# ACTIVITY:
Print, from the listing below, the lines starting at the line containing "# How the atoms sit in V₂O₃" and ending at the line containing "bound?** To four V.", exactly as they stand, and print nothing else.

——
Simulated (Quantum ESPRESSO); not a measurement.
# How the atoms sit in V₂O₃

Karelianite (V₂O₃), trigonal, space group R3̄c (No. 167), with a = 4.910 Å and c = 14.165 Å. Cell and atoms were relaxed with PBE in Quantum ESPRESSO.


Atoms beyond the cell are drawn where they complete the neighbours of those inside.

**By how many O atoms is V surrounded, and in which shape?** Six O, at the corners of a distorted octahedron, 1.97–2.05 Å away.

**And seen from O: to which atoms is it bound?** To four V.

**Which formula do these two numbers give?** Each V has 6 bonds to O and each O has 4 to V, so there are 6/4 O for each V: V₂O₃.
——

# YOUR SOLUTION:
# How the atoms sit in V₂O₃

Karelianite (V₂O₃), trigonal, space group R3̄c (No. 167), with a = 4.910 Å and c = 14.165 Å. Cell and atoms were relaxed with PBE in Quantum ESPRESSO.


Atoms beyond the cell are drawn where they complete the neighbours of those inside.

**By how many O atoms is V surrounded, and in which shape?** Six O, at the corners of a distorted octahedron, 1.97–2.05 Å away.

**And seen from O: to which atoms is it bound?** To four V.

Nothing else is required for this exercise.